Work request: The answer must be every entry, retyped without a single difference.

Excerpted records:
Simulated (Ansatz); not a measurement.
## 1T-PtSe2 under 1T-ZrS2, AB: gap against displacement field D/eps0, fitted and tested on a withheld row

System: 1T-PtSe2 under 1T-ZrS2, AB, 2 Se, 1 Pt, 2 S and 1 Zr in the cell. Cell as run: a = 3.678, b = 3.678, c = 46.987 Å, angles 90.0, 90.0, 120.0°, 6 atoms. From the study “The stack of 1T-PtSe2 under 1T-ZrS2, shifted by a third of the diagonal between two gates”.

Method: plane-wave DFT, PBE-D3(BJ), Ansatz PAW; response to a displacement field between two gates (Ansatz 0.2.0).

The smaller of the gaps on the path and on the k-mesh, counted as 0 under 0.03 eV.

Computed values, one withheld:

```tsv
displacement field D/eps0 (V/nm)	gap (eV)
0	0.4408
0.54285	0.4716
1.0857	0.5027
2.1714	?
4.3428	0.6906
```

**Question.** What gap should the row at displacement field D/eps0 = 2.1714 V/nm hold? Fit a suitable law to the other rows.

Reply:
Simulated (Ansatz); not a measurement.
## 1T-PtSe2 under 1T-ZrS2, AB: gap against displacement field D/eps0, fitted and tested on a withheld row

System: 1T-PtSe2 under 1T-ZrS2, AB, 2 Se, 1 Pt, 2 S and 1 Zr in the cell. Cell as run: a = 3.678, b = 3.678, c = 46.987 Å, angles 90.0, 90.0, 120.0°, 6 atoms. From the study “The stack of 1T-PtSe2 under 1T-ZrS2, shifted by a third of the diagonal between two gates”.

Method: plane-wave DFT, PBE-D3(BJ), Ansatz PAW; response to a displacement field between two gates (Ansatz 0.2.0).

The smaller of the gaps on the path and on the k-mesh, counted as 0 under 0.03 eV.

Computed values, one withheld:

```tsv
displacement field D/eps0 (V/nm)	gap (eV)
0	0.4408
0.54285	0.4716
1.0857	0.5027
2.1714	?
4.3428	0.6906
```

**Question.** What gap should the row at displacement field D/eps0 = 2.1714 V/nm hold? Fit a suitable law to the other rows.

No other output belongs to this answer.